Repeat, line for line, the entries below from the first line to the line containing "Origin of the", counting both ends.

- [Given entries]:
--
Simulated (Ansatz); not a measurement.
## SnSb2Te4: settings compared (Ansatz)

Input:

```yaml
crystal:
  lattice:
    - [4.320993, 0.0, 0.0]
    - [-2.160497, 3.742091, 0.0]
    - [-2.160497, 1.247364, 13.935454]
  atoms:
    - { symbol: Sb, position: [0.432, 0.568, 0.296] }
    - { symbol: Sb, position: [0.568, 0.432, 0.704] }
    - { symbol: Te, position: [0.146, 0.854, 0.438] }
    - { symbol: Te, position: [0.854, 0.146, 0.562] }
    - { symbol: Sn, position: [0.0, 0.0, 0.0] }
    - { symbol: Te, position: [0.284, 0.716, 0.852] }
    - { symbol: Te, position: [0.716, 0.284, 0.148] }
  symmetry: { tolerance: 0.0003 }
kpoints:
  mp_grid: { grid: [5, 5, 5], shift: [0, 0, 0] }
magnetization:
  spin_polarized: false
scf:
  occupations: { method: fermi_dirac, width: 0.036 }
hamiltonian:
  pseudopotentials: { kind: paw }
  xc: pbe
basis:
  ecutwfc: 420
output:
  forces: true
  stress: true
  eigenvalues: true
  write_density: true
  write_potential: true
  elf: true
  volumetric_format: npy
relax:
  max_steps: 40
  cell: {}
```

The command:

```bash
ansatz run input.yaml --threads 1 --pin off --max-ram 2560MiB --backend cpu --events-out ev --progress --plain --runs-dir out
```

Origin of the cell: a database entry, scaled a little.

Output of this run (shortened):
--

- [Exercise output]:
Simulated (Ansatz); not a measurement.
## SnSb2Te4: settings compared (Ansatz)

Input:

```yaml
crystal:
  lattice:
    - [4.320993, 0.0, 0.0]
    - [-2.160497, 3.742091, 0.0]
    - [-2.160497, 1.247364, 13.935454]
  atoms:
    - { symbol: Sb, position: [0.432, 0.568, 0.296] }
    - { symbol: Sb, position: [0.568, 0.432, 0.704] }
    - { symbol: Te, position: [0.146, 0.854, 0.438] }
    - { symbol: Te, position: [0.854, 0.146, 0.562] }
    - { symbol: Sn, position: [0.0, 0.0, 0.0] }
    - { symbol: Te, position: [0.284, 0.716, 0.852] }
    - { symbol: Te, position: [0.716, 0.284, 0.148] }
  symmetry: { tolerance: 0.0003 }
kpoints:
  mp_grid: { grid: [5, 5, 5], shift: [0, 0, 0] }
magnetization:
  spin_polarized: false
scf:
  occupations: { method: fermi_dirac, width: 0.036 }
hamiltonian:
  pseudopotentials: { kind: paw }
  xc: pbe
basis:
  ecutwfc: 420
output:
  forces: true
  stress: true
  eigenvalues: true
  write_density: true
  write_potential: true
  elf: true
  volumetric_format: npy
relax:
  max_steps: 40
  cell: {}
```

The command:

```bash
ansatz run input.yaml --threads 1 --pin off --max-ram 2560MiB --backend cpu --events-out ev --progress --plain --runs-dir out
```

Origin of the cell: a database entry, scaled a little.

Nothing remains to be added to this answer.